→ Requirement
Among the lines below, keep only those from the one containing "lowest in energy?" through the one containing "from invented guesses.", and reproduce them exactly.

→ Provided information
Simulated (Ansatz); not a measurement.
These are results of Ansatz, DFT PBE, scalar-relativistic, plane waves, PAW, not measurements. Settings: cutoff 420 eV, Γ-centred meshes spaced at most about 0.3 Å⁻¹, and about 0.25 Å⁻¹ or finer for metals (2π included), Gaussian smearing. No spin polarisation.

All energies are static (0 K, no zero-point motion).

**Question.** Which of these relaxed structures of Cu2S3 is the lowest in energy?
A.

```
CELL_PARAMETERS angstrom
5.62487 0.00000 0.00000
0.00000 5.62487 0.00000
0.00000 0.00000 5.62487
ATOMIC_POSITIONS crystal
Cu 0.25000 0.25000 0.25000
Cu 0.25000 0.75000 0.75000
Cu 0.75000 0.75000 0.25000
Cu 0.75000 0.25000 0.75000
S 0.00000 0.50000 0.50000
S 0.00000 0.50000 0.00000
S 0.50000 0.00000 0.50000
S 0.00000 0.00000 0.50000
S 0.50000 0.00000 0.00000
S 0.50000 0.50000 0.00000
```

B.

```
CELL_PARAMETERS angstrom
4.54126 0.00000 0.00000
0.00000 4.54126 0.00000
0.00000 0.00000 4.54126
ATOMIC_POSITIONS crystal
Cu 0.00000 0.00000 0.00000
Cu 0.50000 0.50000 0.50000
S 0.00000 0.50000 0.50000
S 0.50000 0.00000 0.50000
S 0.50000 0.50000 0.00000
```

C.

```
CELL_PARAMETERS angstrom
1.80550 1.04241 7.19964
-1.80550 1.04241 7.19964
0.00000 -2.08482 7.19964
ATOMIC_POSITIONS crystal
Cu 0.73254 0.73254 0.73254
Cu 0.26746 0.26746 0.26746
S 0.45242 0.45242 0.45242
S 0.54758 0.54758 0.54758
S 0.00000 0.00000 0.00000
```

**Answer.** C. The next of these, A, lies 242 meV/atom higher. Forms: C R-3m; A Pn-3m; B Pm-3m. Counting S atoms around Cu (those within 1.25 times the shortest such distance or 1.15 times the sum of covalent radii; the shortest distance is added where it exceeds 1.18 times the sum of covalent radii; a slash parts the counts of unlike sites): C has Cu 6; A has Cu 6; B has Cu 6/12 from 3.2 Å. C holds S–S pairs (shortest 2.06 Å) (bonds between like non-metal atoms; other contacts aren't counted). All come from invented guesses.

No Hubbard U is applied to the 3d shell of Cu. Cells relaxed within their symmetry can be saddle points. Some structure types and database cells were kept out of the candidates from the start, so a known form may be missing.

→ Answer section
**Question.** Which of these relaxed structures of Cu2S3 is the lowest in energy?
A.

```
CELL_PARAMETERS angstrom
5.62487 0.00000 0.00000
0.00000 5.62487 0.00000
0.00000 0.00000 5.62487
ATOMIC_POSITIONS crystal
Cu 0.25000 0.25000 0.25000
Cu 0.25000 0.75000 0.75000
Cu 0.75000 0.75000 0.25000
Cu 0.75000 0.25000 0.75000
S 0.00000 0.50000 0.50000
S 0.00000 0.50000 0.00000
S 0.50000 0.00000 0.50000
S 0.00000 0.00000 0.50000
S 0.50000 0.00000 0.00000
S 0.50000 0.50000 0.00000
```

B.

```
CELL_PARAMETERS angstrom
4.54126 0.00000 0.00000
0.00000 4.54126 0.00000
0.00000 0.00000 4.54126
ATOMIC_POSITIONS crystal
Cu 0.00000 0.00000 0.00000
Cu 0.50000 0.50000 0.50000
S 0.00000 0.50000 0.50000
S 0.50000 0.00000 0.50000
S 0.50000 0.50000 0.00000
```

C.

```
CELL_PARAMETERS angstrom
1.80550 1.04241 7.19964
-1.80550 1.04241 7.19964
0.00000 -2.08482 7.19964
ATOMIC_POSITIONS crystal
Cu 0.73254 0.73254 0.73254
Cu 0.26746 0.26746 0.26746
S 0.45242 0.45242 0.45242
S 0.54758 0.54758 0.54758
S 0.00000 0.00000 0.00000
```

**Answer.** C. The next of these, A, lies 242 meV/atom higher. Forms: C R-3m; A Pn-3m; B Pm-3m. Counting S atoms around Cu (those within 1.25 times the shortest such distance or 1.15 times the sum of covalent radii; the shortest distance is added where it exceeds 1.18 times the sum of covalent radii; a slash parts the counts of unlike sites): C has Cu 6; A has Cu 6; B has Cu 6/12 from 3.2 Å. C holds S–S pairs (shortest 2.06 Å) (bonds between like non-metal atoms; other contacts aren't counted). All come from invented guesses.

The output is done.